+-------+

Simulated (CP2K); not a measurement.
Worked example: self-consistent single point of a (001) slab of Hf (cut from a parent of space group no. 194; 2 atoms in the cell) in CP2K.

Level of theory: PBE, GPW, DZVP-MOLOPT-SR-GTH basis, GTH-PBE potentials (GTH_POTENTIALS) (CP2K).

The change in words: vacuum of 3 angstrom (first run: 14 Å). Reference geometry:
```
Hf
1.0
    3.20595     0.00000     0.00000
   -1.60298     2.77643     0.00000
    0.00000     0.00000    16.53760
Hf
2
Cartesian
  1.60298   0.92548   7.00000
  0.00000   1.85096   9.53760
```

+-------+

● **REQUIRED ACTION**
Every entry should be given again exactly as written.

● **EXPECTED ANSWER**
Simulated (CP2K); not a measurement.
Worked example: self-consistent single point of a (001) slab of Hf (cut from a parent of space group no. 194; 2 atoms in the cell) in CP2K.

Level of theory: PBE, GPW, DZVP-MOLOPT-SR-GTH basis, GTH-PBE potentials (GTH_POTENTIALS) (CP2K).

The change in words: vacuum of 3 angstrom (first run: 14 Å). Reference geometry:
```
Hf
1.0
    3.20595     0.00000     0.00000
   -1.60298     2.77643     0.00000
    0.00000     0.00000    16.53760
Hf
2
Cartesian
  1.60298   0.92548   7.00000
  0.00000   1.85096   9.53760
```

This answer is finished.